DATA -
◆ ◆ ◆
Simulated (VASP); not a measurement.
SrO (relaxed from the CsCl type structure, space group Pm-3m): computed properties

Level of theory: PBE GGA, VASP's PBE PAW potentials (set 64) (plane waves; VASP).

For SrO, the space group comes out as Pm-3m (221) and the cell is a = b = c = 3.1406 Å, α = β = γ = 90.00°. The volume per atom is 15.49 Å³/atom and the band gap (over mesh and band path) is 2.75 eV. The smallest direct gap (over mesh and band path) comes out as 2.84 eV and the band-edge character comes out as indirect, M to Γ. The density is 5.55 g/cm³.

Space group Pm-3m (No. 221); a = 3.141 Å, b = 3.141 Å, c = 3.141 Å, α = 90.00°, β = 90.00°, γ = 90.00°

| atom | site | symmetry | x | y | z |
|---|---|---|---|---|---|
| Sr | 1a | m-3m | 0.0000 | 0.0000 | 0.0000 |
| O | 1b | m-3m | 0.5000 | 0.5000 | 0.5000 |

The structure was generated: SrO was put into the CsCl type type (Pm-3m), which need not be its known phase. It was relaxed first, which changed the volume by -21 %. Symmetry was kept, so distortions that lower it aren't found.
◆ ◆ ◆

ASSIGNMENT - When copying the data above, please keep exactly the lines from its first line through the line with "Level of theory: PBE", both ends included, and drop the rest.

EXERCISE RESPONSE -
Simulated (VASP); not a measurement.
SrO (relaxed from the CsCl type structure, space group Pm-3m): computed properties

Level of theory: PBE GGA, VASP's PBE PAW potentials (set 64) (plane waves; VASP).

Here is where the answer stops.